## SOURCE DATA
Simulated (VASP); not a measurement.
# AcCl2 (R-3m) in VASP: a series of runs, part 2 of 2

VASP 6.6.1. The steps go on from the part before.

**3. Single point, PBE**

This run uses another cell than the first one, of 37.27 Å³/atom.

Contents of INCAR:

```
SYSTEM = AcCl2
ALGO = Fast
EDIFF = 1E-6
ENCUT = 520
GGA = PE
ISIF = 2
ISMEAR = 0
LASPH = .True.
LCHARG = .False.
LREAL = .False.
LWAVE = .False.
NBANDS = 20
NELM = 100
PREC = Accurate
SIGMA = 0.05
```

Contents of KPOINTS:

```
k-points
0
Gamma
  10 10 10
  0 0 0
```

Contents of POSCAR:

## ACTIVITY
An exact reproduction of all the records is required.

## RESPONSE
Simulated (VASP); not a measurement.
# AcCl2 (R-3m) in VASP: a series of runs, part 2 of 2

VASP 6.6.1. The steps go on from the part before.

**3. Single point, PBE**

This run uses another cell than the first one, of 37.27 Å³/atom.

Contents of INCAR:

```
SYSTEM = AcCl2
ALGO = Fast
EDIFF = 1E-6
ENCUT = 520
GGA = PE
ISIF = 2
ISMEAR = 0
LASPH = .True.
LCHARG = .False.
LREAL = .False.
LWAVE = .False.
NBANDS = 20
NELM = 100
PREC = Accurate
SIGMA = 0.05
```

Contents of KPOINTS:

```
k-points
0
Gamma
  10 10 10
  0 0 0
```

Contents of POSCAR:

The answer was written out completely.